■ **ASSIGNMENT**
Reproduce exactly the lines that run from the start of the records below to the line with "Ansatz 0.2.0; DFT", inclusive.

■ **SUPPLIED ENTRIES**
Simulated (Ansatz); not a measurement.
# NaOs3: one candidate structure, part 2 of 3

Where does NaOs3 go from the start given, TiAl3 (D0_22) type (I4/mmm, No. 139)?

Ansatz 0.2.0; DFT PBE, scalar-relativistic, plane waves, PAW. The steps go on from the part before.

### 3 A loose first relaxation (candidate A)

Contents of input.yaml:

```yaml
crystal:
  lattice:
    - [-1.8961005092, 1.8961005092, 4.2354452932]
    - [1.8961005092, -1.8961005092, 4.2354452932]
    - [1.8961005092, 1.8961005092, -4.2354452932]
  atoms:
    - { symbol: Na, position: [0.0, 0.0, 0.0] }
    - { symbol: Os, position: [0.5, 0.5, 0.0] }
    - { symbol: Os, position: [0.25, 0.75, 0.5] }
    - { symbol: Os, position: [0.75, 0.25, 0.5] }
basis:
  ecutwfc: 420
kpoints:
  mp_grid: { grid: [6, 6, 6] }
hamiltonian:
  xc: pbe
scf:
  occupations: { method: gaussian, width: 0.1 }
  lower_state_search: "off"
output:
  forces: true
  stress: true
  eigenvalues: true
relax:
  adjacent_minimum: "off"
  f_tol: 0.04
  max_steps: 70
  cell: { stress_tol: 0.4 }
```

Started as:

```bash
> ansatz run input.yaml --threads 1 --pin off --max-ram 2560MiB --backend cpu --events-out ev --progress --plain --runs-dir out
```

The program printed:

■ **EXERCISE RESULT**
Simulated (Ansatz); not a measurement.
# NaOs3: one candidate structure, part 2 of 3

Where does NaOs3 go from the start given, TiAl3 (D0_22) type (I4/mmm, No. 139)?

Ansatz 0.2.0; DFT PBE, scalar-relativistic, plane waves, PAW. The steps go on from the part before.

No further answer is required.